● Work instruction:
A verbatim copy of every record is needed.

● Excerpted data:
=== Begin Enclosure ===

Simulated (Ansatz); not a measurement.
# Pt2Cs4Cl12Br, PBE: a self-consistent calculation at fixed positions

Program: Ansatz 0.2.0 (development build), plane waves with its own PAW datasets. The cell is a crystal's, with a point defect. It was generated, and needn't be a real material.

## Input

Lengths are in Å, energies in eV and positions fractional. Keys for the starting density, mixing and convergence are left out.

=== End Enclosure ===

● Exercise output:
Simulated (Ansatz); not a measurement.
# Pt2Cs4Cl12Br, PBE: a self-consistent calculation at fixed positions

Program: Ansatz 0.2.0 (development build), plane waves with its own PAW datasets. The cell is a crystal's, with a point defect. It was generated, and needn't be a real material.

## Input

Lengths are in Å, energies in eV and positions fractional. Keys for the starting density, mixing and convergence are left out.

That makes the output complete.